Take the entries that follow and write each one out exactly.

# LISTED ENTRIES
========================

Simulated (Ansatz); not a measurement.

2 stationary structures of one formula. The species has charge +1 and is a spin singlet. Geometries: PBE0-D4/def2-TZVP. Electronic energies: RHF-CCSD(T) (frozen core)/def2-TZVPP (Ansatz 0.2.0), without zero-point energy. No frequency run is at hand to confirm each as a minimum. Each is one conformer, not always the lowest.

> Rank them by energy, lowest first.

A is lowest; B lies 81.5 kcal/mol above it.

========================

# TASK ANSWER
Simulated (Ansatz); not a measurement.

2 stationary structures of one formula. The species has charge +1 and is a spin singlet. Geometries: PBE0-D4/def2-TZVP. Electronic energies: RHF-CCSD(T) (frozen core)/def2-TZVPP (Ansatz 0.2.0), without zero-point energy. No frequency run is at hand to confirm each as a minimum. Each is one conformer, not always the lowest.

> Rank them by energy, lowest first.

A is lowest; B lies 81.5 kcal/mol above it.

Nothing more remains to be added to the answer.